*DATA TO EXAMINE:*
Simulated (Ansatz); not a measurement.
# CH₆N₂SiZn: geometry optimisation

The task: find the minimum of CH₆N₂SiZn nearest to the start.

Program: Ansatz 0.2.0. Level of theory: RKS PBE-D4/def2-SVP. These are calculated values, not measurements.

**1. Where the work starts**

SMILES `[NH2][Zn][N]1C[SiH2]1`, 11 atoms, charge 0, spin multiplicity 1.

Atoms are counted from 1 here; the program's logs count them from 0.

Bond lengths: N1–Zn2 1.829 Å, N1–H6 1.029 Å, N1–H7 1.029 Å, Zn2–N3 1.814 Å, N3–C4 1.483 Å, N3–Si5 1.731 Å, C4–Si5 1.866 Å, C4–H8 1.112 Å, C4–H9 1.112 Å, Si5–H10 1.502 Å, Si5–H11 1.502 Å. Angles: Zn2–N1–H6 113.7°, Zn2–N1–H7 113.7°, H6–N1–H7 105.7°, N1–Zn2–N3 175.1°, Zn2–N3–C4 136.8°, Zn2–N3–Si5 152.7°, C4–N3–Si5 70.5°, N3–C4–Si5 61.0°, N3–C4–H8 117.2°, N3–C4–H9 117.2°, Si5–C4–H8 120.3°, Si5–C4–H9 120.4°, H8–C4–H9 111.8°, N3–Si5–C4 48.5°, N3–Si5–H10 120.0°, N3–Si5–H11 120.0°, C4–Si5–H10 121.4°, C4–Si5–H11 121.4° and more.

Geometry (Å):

*ASSIGNMENT:*
Each of the lines above must appear again, unchanged.

*EXPECTED ANSWER:*
Simulated (Ansatz); not a measurement.
# CH₆N₂SiZn: geometry optimisation

The task: find the minimum of CH₆N₂SiZn nearest to the start.

Program: Ansatz 0.2.0. Level of theory: RKS PBE-D4/def2-SVP. These are calculated values, not measurements.

**1. Where the work starts**

SMILES `[NH2][Zn][N]1C[SiH2]1`, 11 atoms, charge 0, spin multiplicity 1.

Atoms are counted from 1 here; the program's logs count them from 0.

Bond lengths: N1–Zn2 1.829 Å, N1–H6 1.029 Å, N1–H7 1.029 Å, Zn2–N3 1.814 Å, N3–C4 1.483 Å, N3–Si5 1.731 Å, C4–Si5 1.866 Å, C4–H8 1.112 Å, C4–H9 1.112 Å, Si5–H10 1.502 Å, Si5–H11 1.502 Å. Angles: Zn2–N1–H6 113.7°, Zn2–N1–H7 113.7°, H6–N1–H7 105.7°, N1–Zn2–N3 175.1°, Zn2–N3–C4 136.8°, Zn2–N3–Si5 152.7°, C4–N3–Si5 70.5°, N3–C4–Si5 61.0°, N3–C4–H8 117.2°, N3–C4–H9 117.2°, Si5–C4–H8 120.3°, Si5–C4–H9 120.4°, H8–C4–H9 111.8°, N3–Si5–C4 48.5°, N3–Si5–H10 120.0°, N3–Si5–H11 120.0°, C4–Si5–H10 121.4°, C4–Si5–H11 121.4° and more.

Geometry (Å):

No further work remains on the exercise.